**Work instruction:** Would you reproduce the entries exactly, including every line?

┌──

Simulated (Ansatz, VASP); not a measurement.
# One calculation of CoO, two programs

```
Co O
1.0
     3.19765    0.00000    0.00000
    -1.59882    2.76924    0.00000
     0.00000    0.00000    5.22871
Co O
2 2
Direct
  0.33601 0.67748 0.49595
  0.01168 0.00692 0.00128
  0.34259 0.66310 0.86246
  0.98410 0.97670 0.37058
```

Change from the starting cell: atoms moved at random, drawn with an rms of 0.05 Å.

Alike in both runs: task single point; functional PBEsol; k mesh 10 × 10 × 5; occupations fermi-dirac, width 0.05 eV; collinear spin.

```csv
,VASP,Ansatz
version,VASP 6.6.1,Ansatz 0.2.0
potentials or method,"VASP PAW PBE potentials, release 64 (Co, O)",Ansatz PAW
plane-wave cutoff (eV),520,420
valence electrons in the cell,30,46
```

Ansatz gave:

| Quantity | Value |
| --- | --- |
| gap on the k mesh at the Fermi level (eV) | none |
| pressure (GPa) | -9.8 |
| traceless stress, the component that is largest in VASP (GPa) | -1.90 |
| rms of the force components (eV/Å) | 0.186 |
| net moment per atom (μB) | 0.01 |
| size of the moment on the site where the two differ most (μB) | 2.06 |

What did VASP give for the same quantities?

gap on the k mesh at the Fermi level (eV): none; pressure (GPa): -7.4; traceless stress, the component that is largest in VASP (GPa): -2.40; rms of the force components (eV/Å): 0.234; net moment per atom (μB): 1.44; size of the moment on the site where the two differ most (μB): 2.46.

└──

**Solution:**
Simulated (Ansatz, VASP); not a measurement.
# One calculation of CoO, two programs

```
Co O
1.0
     3.19765    0.00000    0.00000
    -1.59882    2.76924    0.00000
     0.00000    0.00000    5.22871
Co O
2 2
Direct
  0.33601 0.67748 0.49595
  0.01168 0.00692 0.00128
  0.34259 0.66310 0.86246
  0.98410 0.97670 0.37058
```

Change from the starting cell: atoms moved at random, drawn with an rms of 0.05 Å.

Alike in both runs: task single point; functional PBEsol; k mesh 10 × 10 × 5; occupations fermi-dirac, width 0.05 eV; collinear spin.

```csv
,VASP,Ansatz
version,VASP 6.6.1,Ansatz 0.2.0
potentials or method,"VASP PAW PBE potentials, release 64 (Co, O)",Ansatz PAW
plane-wave cutoff (eV),520,420
valence electrons in the cell,30,46
```

Ansatz gave:

| Quantity | Value |
| --- | --- |
| gap on the k mesh at the Fermi level (eV) | none |
| pressure (GPa) | -9.8 |
| traceless stress, the component that is largest in VASP (GPa) | -1.90 |
| rms of the force components (eV/Å) | 0.186 |
| net moment per atom (μB) | 0.01 |
| size of the moment on the site where the two differ most (μB) | 2.06 |

What did VASP give for the same quantities?

gap on the k mesh at the Fermi level (eV): none; pressure (GPa): -7.4; traceless stress, the component that is largest in VASP (GPa): -2.40; rms of the force components (eV/Å): 0.234; net moment per atom (μB): 1.44; size of the moment on the site where the two differ most (μB): 2.46.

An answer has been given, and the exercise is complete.